__Material supplied__:
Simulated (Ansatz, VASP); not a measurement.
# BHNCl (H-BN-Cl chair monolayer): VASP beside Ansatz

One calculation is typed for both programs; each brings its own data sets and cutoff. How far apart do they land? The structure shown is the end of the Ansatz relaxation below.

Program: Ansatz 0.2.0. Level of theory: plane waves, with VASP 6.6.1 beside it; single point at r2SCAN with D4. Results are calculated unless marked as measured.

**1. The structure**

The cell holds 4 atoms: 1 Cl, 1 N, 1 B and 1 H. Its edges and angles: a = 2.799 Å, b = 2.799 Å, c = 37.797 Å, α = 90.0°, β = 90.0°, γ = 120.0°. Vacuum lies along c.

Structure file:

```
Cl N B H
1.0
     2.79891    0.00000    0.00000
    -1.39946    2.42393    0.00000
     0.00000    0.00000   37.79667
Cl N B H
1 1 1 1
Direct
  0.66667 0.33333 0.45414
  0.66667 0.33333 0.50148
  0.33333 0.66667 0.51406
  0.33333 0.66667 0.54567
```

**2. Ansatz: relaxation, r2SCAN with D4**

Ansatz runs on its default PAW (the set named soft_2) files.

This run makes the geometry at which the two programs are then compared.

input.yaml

__Task item__: Through the line that holds "One calculation is", repeat the material above exactly, starting at its first line.

__Response area__:
Simulated (Ansatz, VASP); not a measurement.
# BHNCl (H-BN-Cl chair monolayer): VASP beside Ansatz

One calculation is typed for both programs; each brings its own data sets and cutoff. How far apart do they land? The structure shown is the end of the Ansatz relaxation below.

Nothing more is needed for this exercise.